Exercise:
Would you write out, word for word, each line of the records below from the top through the one holding "Answer: (a) 13.60; (b) 1.49; (c) 8.45."?

· · ·
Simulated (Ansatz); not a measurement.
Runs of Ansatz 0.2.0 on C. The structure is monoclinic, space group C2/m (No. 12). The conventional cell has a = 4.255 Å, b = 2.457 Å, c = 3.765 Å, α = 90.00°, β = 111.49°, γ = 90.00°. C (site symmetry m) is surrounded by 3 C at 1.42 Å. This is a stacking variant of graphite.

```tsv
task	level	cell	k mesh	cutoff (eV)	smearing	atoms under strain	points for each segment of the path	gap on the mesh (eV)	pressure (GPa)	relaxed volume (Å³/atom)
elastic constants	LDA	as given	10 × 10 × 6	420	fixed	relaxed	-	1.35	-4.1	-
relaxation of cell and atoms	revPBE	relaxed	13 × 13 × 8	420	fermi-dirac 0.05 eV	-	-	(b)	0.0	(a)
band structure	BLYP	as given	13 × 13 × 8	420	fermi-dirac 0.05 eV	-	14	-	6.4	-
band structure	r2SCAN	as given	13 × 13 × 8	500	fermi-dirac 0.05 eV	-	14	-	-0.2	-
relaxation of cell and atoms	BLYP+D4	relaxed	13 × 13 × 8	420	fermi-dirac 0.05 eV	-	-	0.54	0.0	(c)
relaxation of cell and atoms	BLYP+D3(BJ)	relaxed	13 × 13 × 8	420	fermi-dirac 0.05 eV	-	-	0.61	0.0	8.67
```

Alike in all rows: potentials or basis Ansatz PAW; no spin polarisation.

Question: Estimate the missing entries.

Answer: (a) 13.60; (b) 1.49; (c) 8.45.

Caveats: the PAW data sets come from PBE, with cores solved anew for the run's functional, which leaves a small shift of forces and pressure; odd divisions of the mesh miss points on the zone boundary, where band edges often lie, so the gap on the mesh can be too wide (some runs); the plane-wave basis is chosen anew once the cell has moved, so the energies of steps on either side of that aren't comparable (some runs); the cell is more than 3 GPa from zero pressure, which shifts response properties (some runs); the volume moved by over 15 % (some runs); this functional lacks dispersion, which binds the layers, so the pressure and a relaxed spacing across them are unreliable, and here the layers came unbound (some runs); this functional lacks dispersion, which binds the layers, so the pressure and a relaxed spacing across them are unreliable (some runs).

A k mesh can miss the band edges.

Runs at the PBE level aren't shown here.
· · ·

Answer space:
Simulated (Ansatz); not a measurement.
Runs of Ansatz 0.2.0 on C. The structure is monoclinic, space group C2/m (No. 12). The conventional cell has a = 4.255 Å, b = 2.457 Å, c = 3.765 Å, α = 90.00°, β = 111.49°, γ = 90.00°. C (site symmetry m) is surrounded by 3 C at 1.42 Å. This is a stacking variant of graphite.

```tsv
task	level	cell	k mesh	cutoff (eV)	smearing	atoms under strain	points for each segment of the path	gap on the mesh (eV)	pressure (GPa)	relaxed volume (Å³/atom)
elastic constants	LDA	as given	10 × 10 × 6	420	fixed	relaxed	-	1.35	-4.1	-
relaxation of cell and atoms	revPBE	relaxed	13 × 13 × 8	420	fermi-dirac 0.05 eV	-	-	(b)	0.0	(a)
band structure	BLYP	as given	13 × 13 × 8	420	fermi-dirac 0.05 eV	-	14	-	6.4	-
band structure	r2SCAN	as given	13 × 13 × 8	500	fermi-dirac 0.05 eV	-	14	-	-0.2	-
relaxation of cell and atoms	BLYP+D4	relaxed	13 × 13 × 8	420	fermi-dirac 0.05 eV	-	-	0.54	0.0	(c)
relaxation of cell and atoms	BLYP+D3(BJ)	relaxed	13 × 13 × 8	420	fermi-dirac 0.05 eV	-	-	0.61	0.0	8.67
```

Alike in all rows: potentials or basis Ansatz PAW; no spin polarisation.

Question: Estimate the missing entries.

Answer: (a) 13.60; (b) 1.49; (c) 8.45.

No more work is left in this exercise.